═══ Data ═══
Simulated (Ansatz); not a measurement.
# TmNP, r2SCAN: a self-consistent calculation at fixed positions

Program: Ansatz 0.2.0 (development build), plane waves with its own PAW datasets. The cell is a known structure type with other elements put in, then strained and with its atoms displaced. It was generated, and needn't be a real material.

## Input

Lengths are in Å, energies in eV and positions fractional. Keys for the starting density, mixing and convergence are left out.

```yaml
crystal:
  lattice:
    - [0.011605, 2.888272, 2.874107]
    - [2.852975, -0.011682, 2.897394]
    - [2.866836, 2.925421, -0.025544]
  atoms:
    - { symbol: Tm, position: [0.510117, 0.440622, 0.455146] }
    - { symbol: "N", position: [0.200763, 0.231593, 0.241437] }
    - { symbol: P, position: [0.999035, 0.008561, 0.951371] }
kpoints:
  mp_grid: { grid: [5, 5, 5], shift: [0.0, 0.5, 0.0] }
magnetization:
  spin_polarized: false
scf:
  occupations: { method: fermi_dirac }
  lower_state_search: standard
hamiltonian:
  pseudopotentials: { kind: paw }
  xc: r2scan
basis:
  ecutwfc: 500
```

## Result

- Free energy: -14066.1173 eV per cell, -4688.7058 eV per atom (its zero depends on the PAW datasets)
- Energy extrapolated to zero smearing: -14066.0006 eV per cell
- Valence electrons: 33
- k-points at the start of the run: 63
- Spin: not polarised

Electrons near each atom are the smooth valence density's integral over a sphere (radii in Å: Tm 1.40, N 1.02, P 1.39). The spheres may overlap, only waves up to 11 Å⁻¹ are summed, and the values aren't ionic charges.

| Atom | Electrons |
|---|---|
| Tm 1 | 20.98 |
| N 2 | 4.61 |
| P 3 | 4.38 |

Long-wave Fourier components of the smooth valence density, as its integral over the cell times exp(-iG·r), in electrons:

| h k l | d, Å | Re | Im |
═══

● Activity
Up to and including the line with "P 3 | 4.38 |", write out the records above exactly, starting from their first line.

● Exercise result
Simulated (Ansatz); not a measurement.
# TmNP, r2SCAN: a self-consistent calculation at fixed positions

Program: Ansatz 0.2.0 (development build), plane waves with its own PAW datasets. The cell is a known structure type with other elements put in, then strained and with its atoms displaced. It was generated, and needn't be a real material.

## Input

Lengths are in Å, energies in eV and positions fractional. Keys for the starting density, mixing and convergence are left out.

```yaml
crystal:
  lattice:
    - [0.011605, 2.888272, 2.874107]
    - [2.852975, -0.011682, 2.897394]
    - [2.866836, 2.925421, -0.025544]
  atoms:
    - { symbol: Tm, position: [0.510117, 0.440622, 0.455146] }
    - { symbol: "N", position: [0.200763, 0.231593, 0.241437] }
    - { symbol: P, position: [0.999035, 0.008561, 0.951371] }
kpoints:
  mp_grid: { grid: [5, 5, 5], shift: [0.0, 0.5, 0.0] }
magnetization:
  spin_polarized: false
scf:
  occupations: { method: fermi_dirac }
  lower_state_search: standard
hamiltonian:
  pseudopotentials: { kind: paw }
  xc: r2scan
basis:
  ecutwfc: 500
```

## Result

- Free energy: -14066.1173 eV per cell, -4688.7058 eV per atom (its zero depends on the PAW datasets)
- Energy extrapolated to zero smearing: -14066.0006 eV per cell
- Valence electrons: 33
- k-points at the start of the run: 63
- Spin: not polarised

Electrons near each atom are the smooth valence density's integral over a sphere (radii in Å: Tm 1.40, N 1.02, P 1.39). The spheres may overlap, only waves up to 11 Å⁻¹ are summed, and the values aren't ionic charges.

| Atom | Electrons |
|---|---|
| Tm 1 | 20.98 |
| N 2 | 4.61 |
| P 3 | 4.38 |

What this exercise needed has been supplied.